> **TASK ITEM**:
Give back the entries exactly, ending with the "One change: A, SiNH₅S₂" line.

══════

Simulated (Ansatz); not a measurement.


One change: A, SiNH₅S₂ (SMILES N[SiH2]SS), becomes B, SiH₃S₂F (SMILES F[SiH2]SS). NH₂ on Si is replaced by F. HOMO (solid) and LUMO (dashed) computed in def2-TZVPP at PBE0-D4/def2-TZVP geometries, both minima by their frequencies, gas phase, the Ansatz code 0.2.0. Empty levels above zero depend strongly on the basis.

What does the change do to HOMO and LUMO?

══════

> **PROBLEM SOLUTION**:
Simulated (Ansatz); not a measurement.


One change: A, SiNH₅S₂ (SMILES N[SiH2]SS), becomes B, SiH₃S₂F (SMILES F[SiH2]SS). NH₂ on Si is replaced by F. HOMO (solid) and LUMO (dashed) computed in def2-TZVPP at PBE0-D4/def2-TZVP geometries, both minima by their frequencies, gas phase, the Ansatz code 0.2.0. Empty levels above zero depend strongly on the basis.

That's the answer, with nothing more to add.